○ ○ ○
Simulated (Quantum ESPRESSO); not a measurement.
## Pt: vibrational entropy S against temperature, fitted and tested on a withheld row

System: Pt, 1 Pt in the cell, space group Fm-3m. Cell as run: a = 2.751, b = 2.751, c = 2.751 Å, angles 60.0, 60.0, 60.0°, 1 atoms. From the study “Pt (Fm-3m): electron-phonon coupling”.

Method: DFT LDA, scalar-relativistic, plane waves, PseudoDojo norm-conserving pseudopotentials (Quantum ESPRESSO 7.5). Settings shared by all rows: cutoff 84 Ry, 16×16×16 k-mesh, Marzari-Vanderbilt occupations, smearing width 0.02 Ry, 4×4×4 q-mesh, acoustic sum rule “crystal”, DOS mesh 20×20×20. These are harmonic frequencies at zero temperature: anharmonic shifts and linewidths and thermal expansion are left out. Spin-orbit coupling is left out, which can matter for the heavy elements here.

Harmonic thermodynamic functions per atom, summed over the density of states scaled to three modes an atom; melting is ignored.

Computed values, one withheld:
○ ○ ○

- WORK ITEM: The answer should be the full set of records, reproduced exactly.

- YOUR SOLUTION:
Simulated (Quantum ESPRESSO); not a measurement.
## Pt: vibrational entropy S against temperature, fitted and tested on a withheld row

System: Pt, 1 Pt in the cell, space group Fm-3m. Cell as run: a = 2.751, b = 2.751, c = 2.751 Å, angles 60.0, 60.0, 60.0°, 1 atoms. From the study “Pt (Fm-3m): electron-phonon coupling”.

Method: DFT LDA, scalar-relativistic, plane waves, PseudoDojo norm-conserving pseudopotentials (Quantum ESPRESSO 7.5). Settings shared by all rows: cutoff 84 Ry, 16×16×16 k-mesh, Marzari-Vanderbilt occupations, smearing width 0.02 Ry, 4×4×4 q-mesh, acoustic sum rule “crystal”, DOS mesh 20×20×20. These are harmonic frequencies at zero temperature: anharmonic shifts and linewidths and thermal expansion are left out. Spin-orbit coupling is left out, which can matter for the heavy elements here.

Harmonic thermodynamic functions per atom, summed over the density of states scaled to three modes an atom; melting is ignored.

Computed values, one withheld:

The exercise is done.